REQUIRED ACTION »
Below are some records. Return exactly the lines from the one containing "Elapsed: 25 min, on" through the one containing "Numbers from this", both included, and only those.

DATA »
────────────────

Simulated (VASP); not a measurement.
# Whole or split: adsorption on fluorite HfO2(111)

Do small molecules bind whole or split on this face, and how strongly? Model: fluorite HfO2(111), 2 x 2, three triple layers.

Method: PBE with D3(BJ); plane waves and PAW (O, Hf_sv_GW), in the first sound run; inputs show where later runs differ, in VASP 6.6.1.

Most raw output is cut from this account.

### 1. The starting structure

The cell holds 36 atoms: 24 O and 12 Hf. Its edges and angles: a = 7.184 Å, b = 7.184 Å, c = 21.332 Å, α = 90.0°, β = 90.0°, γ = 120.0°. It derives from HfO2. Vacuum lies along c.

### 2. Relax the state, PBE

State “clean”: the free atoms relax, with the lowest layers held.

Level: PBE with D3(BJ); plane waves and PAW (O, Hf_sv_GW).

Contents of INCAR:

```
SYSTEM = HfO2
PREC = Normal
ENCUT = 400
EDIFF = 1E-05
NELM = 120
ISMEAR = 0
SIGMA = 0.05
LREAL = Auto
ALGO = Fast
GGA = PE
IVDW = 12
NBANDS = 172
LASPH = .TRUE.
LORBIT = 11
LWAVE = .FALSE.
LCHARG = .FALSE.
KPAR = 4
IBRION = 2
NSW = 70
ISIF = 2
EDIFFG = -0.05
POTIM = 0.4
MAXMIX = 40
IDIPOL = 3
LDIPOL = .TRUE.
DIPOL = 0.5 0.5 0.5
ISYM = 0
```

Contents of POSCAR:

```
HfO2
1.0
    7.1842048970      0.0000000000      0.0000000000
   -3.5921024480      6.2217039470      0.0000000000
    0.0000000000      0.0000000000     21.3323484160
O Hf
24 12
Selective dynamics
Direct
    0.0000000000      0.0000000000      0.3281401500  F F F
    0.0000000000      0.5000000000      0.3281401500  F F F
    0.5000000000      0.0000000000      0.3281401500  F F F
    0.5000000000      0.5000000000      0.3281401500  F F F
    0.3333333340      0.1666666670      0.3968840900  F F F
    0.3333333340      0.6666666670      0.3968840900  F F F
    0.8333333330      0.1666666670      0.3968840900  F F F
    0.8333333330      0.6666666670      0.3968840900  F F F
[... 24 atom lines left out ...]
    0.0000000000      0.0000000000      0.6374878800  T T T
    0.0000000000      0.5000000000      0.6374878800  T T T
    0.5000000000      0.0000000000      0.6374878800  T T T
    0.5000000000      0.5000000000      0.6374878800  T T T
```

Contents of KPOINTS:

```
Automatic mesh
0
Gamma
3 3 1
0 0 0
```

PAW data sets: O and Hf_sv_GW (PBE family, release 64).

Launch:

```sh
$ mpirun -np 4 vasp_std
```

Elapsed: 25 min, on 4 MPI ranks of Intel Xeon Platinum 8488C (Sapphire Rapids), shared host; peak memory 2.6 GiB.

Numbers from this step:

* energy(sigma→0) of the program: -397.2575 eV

────────────────

WRITTEN SOLUTION »
Elapsed: 25 min, on 4 MPI ranks of Intel Xeon Platinum 8488C (Sapphire Rapids), shared host; peak memory 2.6 GiB.

Numbers from this step:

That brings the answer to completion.